- **Work order**
Please reproduce the data below exactly, from the first line through the line containing "# TaC in two plane-wave programs, part 2 of 2", and leave every later line out.

Supplied entries Block Start

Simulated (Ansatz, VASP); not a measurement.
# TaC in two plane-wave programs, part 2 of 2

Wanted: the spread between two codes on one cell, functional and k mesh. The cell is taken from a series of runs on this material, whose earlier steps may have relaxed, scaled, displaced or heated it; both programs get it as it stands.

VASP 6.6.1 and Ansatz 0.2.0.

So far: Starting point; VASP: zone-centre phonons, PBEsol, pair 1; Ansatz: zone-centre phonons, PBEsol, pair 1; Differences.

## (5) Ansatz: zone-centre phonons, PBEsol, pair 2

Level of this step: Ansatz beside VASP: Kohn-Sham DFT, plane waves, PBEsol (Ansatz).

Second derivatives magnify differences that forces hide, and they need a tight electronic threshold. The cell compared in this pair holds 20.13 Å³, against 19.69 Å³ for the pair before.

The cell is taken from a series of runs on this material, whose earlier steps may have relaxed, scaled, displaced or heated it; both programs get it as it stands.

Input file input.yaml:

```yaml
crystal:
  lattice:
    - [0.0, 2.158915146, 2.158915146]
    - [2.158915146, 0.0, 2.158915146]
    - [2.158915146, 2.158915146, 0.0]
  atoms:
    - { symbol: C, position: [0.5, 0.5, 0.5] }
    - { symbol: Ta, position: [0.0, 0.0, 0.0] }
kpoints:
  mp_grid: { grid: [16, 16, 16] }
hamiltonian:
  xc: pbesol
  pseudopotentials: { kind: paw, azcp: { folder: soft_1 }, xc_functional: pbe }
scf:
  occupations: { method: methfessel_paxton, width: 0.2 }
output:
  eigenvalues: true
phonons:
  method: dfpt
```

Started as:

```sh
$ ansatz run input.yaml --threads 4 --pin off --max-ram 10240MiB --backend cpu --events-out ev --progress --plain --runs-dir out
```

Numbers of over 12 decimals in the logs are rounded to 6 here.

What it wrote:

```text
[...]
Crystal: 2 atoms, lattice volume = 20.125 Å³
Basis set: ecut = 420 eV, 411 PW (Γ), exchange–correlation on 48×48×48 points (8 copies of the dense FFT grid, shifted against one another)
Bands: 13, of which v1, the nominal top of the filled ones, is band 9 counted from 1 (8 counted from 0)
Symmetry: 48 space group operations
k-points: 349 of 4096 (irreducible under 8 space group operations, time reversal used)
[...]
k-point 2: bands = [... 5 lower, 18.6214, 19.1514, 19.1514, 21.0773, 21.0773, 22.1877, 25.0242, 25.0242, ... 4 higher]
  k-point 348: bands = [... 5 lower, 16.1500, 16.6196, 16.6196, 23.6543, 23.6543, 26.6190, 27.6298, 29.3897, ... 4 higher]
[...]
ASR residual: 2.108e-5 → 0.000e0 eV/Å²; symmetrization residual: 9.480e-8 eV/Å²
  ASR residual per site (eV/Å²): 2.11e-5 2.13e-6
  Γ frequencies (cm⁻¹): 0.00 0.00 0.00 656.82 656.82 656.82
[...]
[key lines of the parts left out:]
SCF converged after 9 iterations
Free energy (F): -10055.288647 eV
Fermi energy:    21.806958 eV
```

Supplied entries Block End

- **Response box**
Simulated (Ansatz, VASP); not a measurement.
# TaC in two plane-wave programs, part 2 of 2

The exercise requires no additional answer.